Task item: Repeat exactly the lines from the start of the records below through the line that contains "Run time: 1.9", including both.

━━━━━━━━━━━━━━━━━━━━

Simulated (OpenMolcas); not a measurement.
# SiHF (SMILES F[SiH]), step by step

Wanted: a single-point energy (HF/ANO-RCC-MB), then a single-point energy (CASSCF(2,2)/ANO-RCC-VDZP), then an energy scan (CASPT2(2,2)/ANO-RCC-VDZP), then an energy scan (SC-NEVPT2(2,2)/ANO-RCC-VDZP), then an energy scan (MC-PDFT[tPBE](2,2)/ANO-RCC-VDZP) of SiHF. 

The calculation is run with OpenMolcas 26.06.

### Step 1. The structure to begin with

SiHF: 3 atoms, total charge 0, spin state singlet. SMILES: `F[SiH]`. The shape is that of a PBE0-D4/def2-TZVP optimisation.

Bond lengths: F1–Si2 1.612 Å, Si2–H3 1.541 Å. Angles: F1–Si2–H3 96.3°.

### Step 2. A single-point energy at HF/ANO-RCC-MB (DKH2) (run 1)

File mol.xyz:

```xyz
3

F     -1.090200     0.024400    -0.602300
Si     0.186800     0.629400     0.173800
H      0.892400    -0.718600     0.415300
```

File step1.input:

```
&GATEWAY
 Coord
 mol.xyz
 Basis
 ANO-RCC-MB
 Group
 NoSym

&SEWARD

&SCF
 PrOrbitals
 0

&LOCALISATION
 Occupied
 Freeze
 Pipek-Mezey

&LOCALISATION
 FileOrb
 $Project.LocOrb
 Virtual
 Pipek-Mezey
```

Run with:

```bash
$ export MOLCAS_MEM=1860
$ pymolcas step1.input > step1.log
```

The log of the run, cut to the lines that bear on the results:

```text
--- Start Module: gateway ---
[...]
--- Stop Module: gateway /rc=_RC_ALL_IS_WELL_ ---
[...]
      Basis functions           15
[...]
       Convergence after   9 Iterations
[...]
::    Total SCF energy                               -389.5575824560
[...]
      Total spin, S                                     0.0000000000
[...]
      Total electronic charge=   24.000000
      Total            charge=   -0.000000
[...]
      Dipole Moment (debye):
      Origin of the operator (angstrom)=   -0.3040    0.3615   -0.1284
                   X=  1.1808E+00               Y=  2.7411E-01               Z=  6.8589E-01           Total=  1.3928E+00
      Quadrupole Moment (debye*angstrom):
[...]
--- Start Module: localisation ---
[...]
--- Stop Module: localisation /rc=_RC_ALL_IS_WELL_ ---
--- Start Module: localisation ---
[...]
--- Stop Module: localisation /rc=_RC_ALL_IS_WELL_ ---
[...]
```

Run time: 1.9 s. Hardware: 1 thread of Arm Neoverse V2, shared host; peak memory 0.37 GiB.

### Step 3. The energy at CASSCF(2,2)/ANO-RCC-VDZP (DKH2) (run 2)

━━━━━━━━━━━━━━━━━━━━

Written reply:
Simulated (OpenMolcas); not a measurement.
# SiHF (SMILES F[SiH]), step by step

Wanted: a single-point energy (HF/ANO-RCC-MB), then a single-point energy (CASSCF(2,2)/ANO-RCC-VDZP), then an energy scan (CASPT2(2,2)/ANO-RCC-VDZP), then an energy scan (SC-NEVPT2(2,2)/ANO-RCC-VDZP), then an energy scan (MC-PDFT[tPBE](2,2)/ANO-RCC-VDZP) of SiHF. 

The calculation is run with OpenMolcas 26.06.

### Step 1. The structure to begin with

SiHF: 3 atoms, total charge 0, spin state singlet. SMILES: `F[SiH]`. The shape is that of a PBE0-D4/def2-TZVP optimisation.

Bond lengths: F1–Si2 1.612 Å, Si2–H3 1.541 Å. Angles: F1–Si2–H3 96.3°.

### Step 2. A single-point energy at HF/ANO-RCC-MB (DKH2) (run 1)

File mol.xyz:

```xyz
3

F     -1.090200     0.024400    -0.602300
Si     0.186800     0.629400     0.173800
H      0.892400    -0.718600     0.415300
```

File step1.input:

```
&GATEWAY
 Coord
 mol.xyz
 Basis
 ANO-RCC-MB
 Group
 NoSym

&SEWARD

&SCF
 PrOrbitals
 0

&LOCALISATION
 Occupied
 Freeze
 Pipek-Mezey

&LOCALISATION
 FileOrb
 $Project.LocOrb
 Virtual
 Pipek-Mezey
```

Run with:

```bash
$ export MOLCAS_MEM=1860
$ pymolcas step1.input > step1.log
```

The log of the run, cut to the lines that bear on the results:

```text
--- Start Module: gateway ---
[...]
--- Stop Module: gateway /rc=_RC_ALL_IS_WELL_ ---
[...]
      Basis functions           15
[...]
       Convergence after   9 Iterations
[...]
::    Total SCF energy                               -389.5575824560
[...]
      Total spin, S                                     0.0000000000
[...]
      Total electronic charge=   24.000000
      Total            charge=   -0.000000
[...]
      Dipole Moment (debye):
      Origin of the operator (angstrom)=   -0.3040    0.3615   -0.1284
                   X=  1.1808E+00               Y=  2.7411E-01               Z=  6.8589E-01           Total=  1.3928E+00
      Quadrupole Moment (debye*angstrom):
[...]
--- Start Module: localisation ---
[...]
--- Stop Module: localisation /rc=_RC_ALL_IS_WELL_ ---
--- Start Module: localisation ---
[...]
--- Stop Module: localisation /rc=_RC_ALL_IS_WELL_ ---
[...]
```

Run time: 1.9 s. Hardware: 1 thread of Arm Neoverse V2, shared host; peak memory 0.37 GiB.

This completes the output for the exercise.